• [REQUIREMENT]: Produce an exact copy of all the records.

• [RECORDS SUPPLIED]:
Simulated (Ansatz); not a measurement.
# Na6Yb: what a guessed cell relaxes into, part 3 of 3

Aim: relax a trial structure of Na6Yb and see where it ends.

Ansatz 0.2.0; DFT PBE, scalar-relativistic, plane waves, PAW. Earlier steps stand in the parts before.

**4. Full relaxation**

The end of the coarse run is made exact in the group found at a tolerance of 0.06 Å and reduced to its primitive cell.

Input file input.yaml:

• [YOUR SOLUTION]:
Simulated (Ansatz); not a measurement.
# Na6Yb: what a guessed cell relaxes into, part 3 of 3

Aim: relax a trial structure of Na6Yb and see where it ends.

Ansatz 0.2.0; DFT PBE, scalar-relativistic, plane waves, PAW. Earlier steps stand in the parts before.

**4. Full relaxation**

The end of the coarse run is made exact in the group found at a tolerance of 0.06 Å and reduced to its primitive cell.

Input file input.yaml:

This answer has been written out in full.